- Task item -
All of the records listed below should be retyped exactly.

- Provided data -
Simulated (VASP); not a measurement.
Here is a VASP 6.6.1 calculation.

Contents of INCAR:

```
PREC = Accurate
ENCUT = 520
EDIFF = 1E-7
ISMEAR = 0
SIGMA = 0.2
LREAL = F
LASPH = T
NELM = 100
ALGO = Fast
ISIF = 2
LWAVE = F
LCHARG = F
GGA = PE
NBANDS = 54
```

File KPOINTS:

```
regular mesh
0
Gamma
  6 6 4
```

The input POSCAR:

- Written answer -
Simulated (VASP); not a measurement.
Here is a VASP 6.6.1 calculation.

Contents of INCAR:

```
PREC = Accurate
ENCUT = 520
EDIFF = 1E-7
ISMEAR = 0
SIGMA = 0.2
LREAL = F
LASPH = T
NELM = 100
ALGO = Fast
ISIF = 2
LWAVE = F
LCHARG = F
GGA = PE
NBANDS = 54
```

File KPOINTS:

```
regular mesh
0
Gamma
  6 6 4
```

The input POSCAR:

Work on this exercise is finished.